■ DATASET EXCERPTS:
▼▼▼
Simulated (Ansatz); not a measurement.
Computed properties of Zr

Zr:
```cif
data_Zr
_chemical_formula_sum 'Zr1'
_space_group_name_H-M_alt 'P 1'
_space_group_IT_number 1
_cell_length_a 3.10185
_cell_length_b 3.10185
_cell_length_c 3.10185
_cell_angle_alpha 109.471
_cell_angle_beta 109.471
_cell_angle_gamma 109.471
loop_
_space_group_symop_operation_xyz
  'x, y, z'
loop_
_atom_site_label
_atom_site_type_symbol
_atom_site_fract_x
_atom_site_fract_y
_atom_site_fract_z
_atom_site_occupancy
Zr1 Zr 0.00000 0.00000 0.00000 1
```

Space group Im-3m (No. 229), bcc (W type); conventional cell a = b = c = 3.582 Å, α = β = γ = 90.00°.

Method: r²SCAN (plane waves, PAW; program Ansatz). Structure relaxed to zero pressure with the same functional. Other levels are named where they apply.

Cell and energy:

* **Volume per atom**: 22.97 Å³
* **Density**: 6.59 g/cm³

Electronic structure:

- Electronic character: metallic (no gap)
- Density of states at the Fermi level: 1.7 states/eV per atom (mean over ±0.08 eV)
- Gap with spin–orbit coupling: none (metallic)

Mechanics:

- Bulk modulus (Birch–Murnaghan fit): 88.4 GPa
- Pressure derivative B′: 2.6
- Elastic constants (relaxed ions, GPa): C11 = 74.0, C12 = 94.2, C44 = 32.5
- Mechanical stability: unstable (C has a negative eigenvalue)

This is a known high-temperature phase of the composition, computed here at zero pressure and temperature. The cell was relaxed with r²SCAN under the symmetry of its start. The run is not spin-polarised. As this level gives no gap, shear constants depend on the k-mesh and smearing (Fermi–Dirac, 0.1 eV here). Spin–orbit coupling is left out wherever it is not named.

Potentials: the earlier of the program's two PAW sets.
▲▲▲

■ WORK INSTRUCTION: Restate word for word the lines of the data above, starting at the line containing "Space group Im-3m" and ending at the line containing "This is a known", both included, and nothing more.

■ RESPONSE BOX:
Space group Im-3m (No. 229), bcc (W type); conventional cell a = b = c = 3.582 Å, α = β = γ = 90.00°.

Method: r²SCAN (plane waves, PAW; program Ansatz). Structure relaxed to zero pressure with the same functional. Other levels are named where they apply.

Cell and energy:

* **Volume per atom**: 22.97 Å³
* **Density**: 6.59 g/cm³

Electronic structure:

- Electronic character: metallic (no gap)
- Density of states at the Fermi level: 1.7 states/eV per atom (mean over ±0.08 eV)
- Gap with spin–orbit coupling: none (metallic)

Mechanics:

- Bulk modulus (Birch–Murnaghan fit): 88.4 GPa
- Pressure derivative B′: 2.6
- Elastic constants (relaxed ions, GPa): C11 = 74.0, C12 = 94.2, C44 = 32.5
- Mechanical stability: unstable (C has a negative eigenvalue)

This is a known high-temperature phase of the composition, computed here at zero pressure and temperature. The cell was relaxed with r²SCAN under the symmetry of its start. The run is not spin-polarised. As this level gives no gap, shear constants depend on the k-mesh and smearing (Fermi–Dirac, 0.1 eV here). Spin–orbit coupling is left out wherever it is not named.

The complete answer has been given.